===== GIVEN ENTRIES =====

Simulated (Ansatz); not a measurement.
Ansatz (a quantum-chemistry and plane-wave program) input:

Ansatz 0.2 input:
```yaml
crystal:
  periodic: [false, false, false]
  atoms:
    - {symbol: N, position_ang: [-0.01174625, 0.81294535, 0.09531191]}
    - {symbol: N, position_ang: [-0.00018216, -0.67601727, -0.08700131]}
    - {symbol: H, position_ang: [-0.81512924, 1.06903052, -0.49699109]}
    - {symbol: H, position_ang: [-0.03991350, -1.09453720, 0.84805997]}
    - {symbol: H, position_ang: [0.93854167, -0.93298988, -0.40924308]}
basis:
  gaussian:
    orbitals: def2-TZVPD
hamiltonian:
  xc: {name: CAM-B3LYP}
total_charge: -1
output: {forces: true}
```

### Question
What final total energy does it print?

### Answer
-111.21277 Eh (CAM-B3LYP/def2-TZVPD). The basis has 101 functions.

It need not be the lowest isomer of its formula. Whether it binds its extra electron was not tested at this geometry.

=====

- _WORK REQUEST_
Retype the listing from its first line onward, stopping after the line that contains "-111.21277 Eh (CAM-B3LYP/def2-TZVPD)." has been retyped in full.

- _PROBLEM SOLUTION_
Simulated (Ansatz); not a measurement.
Ansatz (a quantum-chemistry and plane-wave program) input:

Ansatz 0.2 input:
```yaml
crystal:
  periodic: [false, false, false]
  atoms:
    - {symbol: N, position_ang: [-0.01174625, 0.81294535, 0.09531191]}
    - {symbol: N, position_ang: [-0.00018216, -0.67601727, -0.08700131]}
    - {symbol: H, position_ang: [-0.81512924, 1.06903052, -0.49699109]}
    - {symbol: H, position_ang: [-0.03991350, -1.09453720, 0.84805997]}
    - {symbol: H, position_ang: [0.93854167, -0.93298988, -0.40924308]}
basis:
  gaussian:
    orbitals: def2-TZVPD
hamiltonian:
  xc: {name: CAM-B3LYP}
total_charge: -1
output: {forces: true}
```

### Question
What final total energy does it print?

### Answer
-111.21277 Eh (CAM-B3LYP/def2-TZVPD). The basis has 101 functions.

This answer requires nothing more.